Action item>
Copy the records below word for word. Stop after the line that contains "POTCAR, in this".

Data listing>
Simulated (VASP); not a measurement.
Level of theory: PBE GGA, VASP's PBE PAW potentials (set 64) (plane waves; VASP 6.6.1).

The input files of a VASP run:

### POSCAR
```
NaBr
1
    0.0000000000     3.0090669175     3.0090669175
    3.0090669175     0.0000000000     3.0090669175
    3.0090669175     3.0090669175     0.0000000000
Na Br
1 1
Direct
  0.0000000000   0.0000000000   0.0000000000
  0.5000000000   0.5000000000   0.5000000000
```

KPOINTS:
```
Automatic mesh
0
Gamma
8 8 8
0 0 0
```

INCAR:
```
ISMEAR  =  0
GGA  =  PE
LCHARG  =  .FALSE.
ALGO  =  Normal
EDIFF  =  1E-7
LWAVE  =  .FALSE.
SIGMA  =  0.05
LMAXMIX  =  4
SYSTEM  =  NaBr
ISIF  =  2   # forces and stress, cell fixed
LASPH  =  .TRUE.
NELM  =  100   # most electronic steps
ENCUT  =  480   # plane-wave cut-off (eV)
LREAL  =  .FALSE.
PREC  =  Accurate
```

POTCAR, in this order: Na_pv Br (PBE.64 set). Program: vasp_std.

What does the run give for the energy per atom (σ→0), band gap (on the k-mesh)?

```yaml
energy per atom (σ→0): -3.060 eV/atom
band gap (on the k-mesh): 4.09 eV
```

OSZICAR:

Written solution>
Simulated (VASP); not a measurement.
Level of theory: PBE GGA, VASP's PBE PAW potentials (set 64) (plane waves; VASP 6.6.1).

The input files of a VASP run:

### POSCAR
```
NaBr
1
    0.0000000000     3.0090669175     3.0090669175
    3.0090669175     0.0000000000     3.0090669175
    3.0090669175     3.0090669175     0.0000000000
Na Br
1 1
Direct
  0.0000000000   0.0000000000   0.0000000000
  0.5000000000   0.5000000000   0.5000000000
```

KPOINTS:
```
Automatic mesh
0
Gamma
8 8 8
0 0 0
```

INCAR:
```
ISMEAR  =  0
GGA  =  PE
LCHARG  =  .FALSE.
ALGO  =  Normal
EDIFF  =  1E-7
LWAVE  =  .FALSE.
SIGMA  =  0.05
LMAXMIX  =  4
SYSTEM  =  NaBr
ISIF  =  2   # forces and stress, cell fixed
LASPH  =  .TRUE.
NELM  =  100   # most electronic steps
ENCUT  =  480   # plane-wave cut-off (eV)
LREAL  =  .FALSE.
PREC  =  Accurate
```

POTCAR, in this order: Na_pv Br (PBE.64 set). Program: vasp_std.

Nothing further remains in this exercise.